EXCERPTED RECORDS:
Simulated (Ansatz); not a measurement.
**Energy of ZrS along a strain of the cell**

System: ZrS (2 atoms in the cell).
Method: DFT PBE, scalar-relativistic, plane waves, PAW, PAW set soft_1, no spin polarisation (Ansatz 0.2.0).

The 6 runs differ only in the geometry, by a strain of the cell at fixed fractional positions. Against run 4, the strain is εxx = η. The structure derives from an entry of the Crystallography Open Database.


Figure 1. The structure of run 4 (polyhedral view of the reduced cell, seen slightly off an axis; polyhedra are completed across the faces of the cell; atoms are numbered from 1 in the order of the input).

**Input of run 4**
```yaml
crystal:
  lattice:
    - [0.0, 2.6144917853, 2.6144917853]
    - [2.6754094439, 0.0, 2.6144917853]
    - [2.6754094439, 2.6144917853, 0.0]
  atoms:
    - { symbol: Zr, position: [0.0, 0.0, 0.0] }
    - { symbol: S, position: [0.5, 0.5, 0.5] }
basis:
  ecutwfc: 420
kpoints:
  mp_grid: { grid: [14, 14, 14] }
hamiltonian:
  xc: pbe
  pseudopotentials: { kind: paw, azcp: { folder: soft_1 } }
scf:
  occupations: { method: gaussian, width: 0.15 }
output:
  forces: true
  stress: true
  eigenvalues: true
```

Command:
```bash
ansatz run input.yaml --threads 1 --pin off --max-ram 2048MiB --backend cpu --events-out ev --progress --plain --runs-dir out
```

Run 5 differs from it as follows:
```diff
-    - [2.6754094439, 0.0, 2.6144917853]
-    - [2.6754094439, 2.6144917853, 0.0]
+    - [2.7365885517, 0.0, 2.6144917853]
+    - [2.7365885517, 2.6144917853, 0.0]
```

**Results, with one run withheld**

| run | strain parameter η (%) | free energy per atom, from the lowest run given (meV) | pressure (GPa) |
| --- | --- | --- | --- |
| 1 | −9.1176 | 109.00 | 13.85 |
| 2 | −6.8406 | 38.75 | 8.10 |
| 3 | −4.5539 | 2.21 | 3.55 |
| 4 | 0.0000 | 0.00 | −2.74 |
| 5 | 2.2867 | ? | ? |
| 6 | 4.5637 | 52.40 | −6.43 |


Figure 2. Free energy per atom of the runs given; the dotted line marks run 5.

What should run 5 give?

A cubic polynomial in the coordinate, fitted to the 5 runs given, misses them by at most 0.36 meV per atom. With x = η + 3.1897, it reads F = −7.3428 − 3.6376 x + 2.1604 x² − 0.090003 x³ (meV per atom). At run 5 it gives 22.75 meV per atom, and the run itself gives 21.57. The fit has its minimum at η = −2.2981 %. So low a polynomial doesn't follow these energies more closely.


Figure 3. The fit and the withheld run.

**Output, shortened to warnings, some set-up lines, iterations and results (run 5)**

ASSIGNMENT:
In the data above, find the line with "Run 5 differs" and the line with "Figure 3. The fit and the withheld run.". Retype both, plus every line between them, exactly.

TASK RESPONSE:
Run 5 differs from it as follows:
```diff
-    - [2.6754094439, 0.0, 2.6144917853]
-    - [2.6754094439, 2.6144917853, 0.0]
+    - [2.7365885517, 0.0, 2.6144917853]
+    - [2.7365885517, 2.6144917853, 0.0]
```

**Results, with one run withheld**

| run | strain parameter η (%) | free energy per atom, from the lowest run given (meV) | pressure (GPa) |
| --- | --- | --- | --- |
| 1 | −9.1176 | 109.00 | 13.85 |
| 2 | −6.8406 | 38.75 | 8.10 |
| 3 | −4.5539 | 2.21 | 3.55 |
| 4 | 0.0000 | 0.00 | −2.74 |
| 5 | 2.2867 | ? | ? |
| 6 | 4.5637 | 52.40 | −6.43 |


Figure 2. Free energy per atom of the runs given; the dotted line marks run 5.

What should run 5 give?

A cubic polynomial in the coordinate, fitted to the 5 runs given, misses them by at most 0.36 meV per atom. With x = η + 3.1897, it reads F = −7.3428 − 3.6376 x + 2.1604 x² − 0.090003 x³ (meV per atom). At run 5 it gives 22.75 meV per atom, and the run itself gives 21.57. The fit has its minimum at η = −2.2981 %. So low a polynomial doesn't follow these energies more closely.


Figure 3. The fit and the withheld run.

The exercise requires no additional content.